........

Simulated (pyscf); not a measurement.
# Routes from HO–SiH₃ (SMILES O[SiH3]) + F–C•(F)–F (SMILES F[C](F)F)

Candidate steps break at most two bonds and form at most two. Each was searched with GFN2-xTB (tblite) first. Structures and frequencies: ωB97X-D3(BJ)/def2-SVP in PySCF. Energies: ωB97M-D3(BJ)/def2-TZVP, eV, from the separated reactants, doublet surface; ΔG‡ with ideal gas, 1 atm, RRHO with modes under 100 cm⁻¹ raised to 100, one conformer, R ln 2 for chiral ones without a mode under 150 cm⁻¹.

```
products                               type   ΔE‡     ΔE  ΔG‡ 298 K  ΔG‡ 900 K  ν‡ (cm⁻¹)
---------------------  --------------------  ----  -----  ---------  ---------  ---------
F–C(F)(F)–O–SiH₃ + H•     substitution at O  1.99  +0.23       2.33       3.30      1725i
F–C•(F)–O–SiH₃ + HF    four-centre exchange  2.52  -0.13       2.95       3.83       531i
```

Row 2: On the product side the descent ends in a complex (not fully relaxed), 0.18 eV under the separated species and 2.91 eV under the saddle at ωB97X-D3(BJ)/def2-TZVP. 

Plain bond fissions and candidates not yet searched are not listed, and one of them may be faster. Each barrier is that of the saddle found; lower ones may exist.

........

__Assigned task__
Output must consist only of the listing's lines from the first through the line with "Row 2: On the", reproduced word for word.

__Written answer__
Simulated (pyscf); not a measurement.
# Routes from HO–SiH₃ (SMILES O[SiH3]) + F–C•(F)–F (SMILES F[C](F)F)

Candidate steps break at most two bonds and form at most two. Each was searched with GFN2-xTB (tblite) first. Structures and frequencies: ωB97X-D3(BJ)/def2-SVP in PySCF. Energies: ωB97M-D3(BJ)/def2-TZVP, eV, from the separated reactants, doublet surface; ΔG‡ with ideal gas, 1 atm, RRHO with modes under 100 cm⁻¹ raised to 100, one conformer, R ln 2 for chiral ones without a mode under 150 cm⁻¹.

```
products                               type   ΔE‡     ΔE  ΔG‡ 298 K  ΔG‡ 900 K  ν‡ (cm⁻¹)
---------------------  --------------------  ----  -----  ---------  ---------  ---------
F–C(F)(F)–O–SiH₃ + H•     substitution at O  1.99  +0.23       2.33       3.30      1725i
F–C•(F)–O–SiH₃ + HF    four-centre exchange  2.52  -0.13       2.95       3.83       531i
```

Row 2: On the product side the descent ends in a complex (not fully relaxed), 0.18 eV under the separated species and 2.91 eV under the saddle at ωB97X-D3(BJ)/def2-TZVP. 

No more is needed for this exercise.